INFORMATION SUPPLIED:
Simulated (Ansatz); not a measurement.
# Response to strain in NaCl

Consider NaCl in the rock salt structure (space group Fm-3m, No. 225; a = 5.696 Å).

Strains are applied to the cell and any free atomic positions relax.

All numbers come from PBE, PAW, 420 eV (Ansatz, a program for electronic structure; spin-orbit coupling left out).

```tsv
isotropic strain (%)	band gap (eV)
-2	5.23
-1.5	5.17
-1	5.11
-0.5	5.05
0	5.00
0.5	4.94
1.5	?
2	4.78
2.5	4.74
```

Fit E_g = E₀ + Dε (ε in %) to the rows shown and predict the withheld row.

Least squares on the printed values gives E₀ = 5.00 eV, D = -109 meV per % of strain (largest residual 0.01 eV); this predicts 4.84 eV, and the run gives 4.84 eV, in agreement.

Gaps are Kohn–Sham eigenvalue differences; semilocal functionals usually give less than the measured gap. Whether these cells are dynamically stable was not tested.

ACTIVITY: All of the records above are to be printed again exactly as they appear.

REPLY:
Simulated (Ansatz); not a measurement.
# Response to strain in NaCl

Consider NaCl in the rock salt structure (space group Fm-3m, No. 225; a = 5.696 Å).

Strains are applied to the cell and any free atomic positions relax.

All numbers come from PBE, PAW, 420 eV (Ansatz, a program for electronic structure; spin-orbit coupling left out).

```tsv
isotropic strain (%)	band gap (eV)
-2	5.23
-1.5	5.17
-1	5.11
-0.5	5.05
0	5.00
0.5	4.94
1.5	?
2	4.78
2.5	4.74
```

Fit E_g = E₀ + Dε (ε in %) to the rows shown and predict the withheld row.

Least squares on the printed values gives E₀ = 5.00 eV, D = -109 meV per % of strain (largest residual 0.01 eV); this predicts 4.84 eV, and the run gives 4.84 eV, in agreement.

Gaps are Kohn–Sham eigenvalue differences; semilocal functionals usually give less than the measured gap. Whether these cells are dynamically stable was not tested.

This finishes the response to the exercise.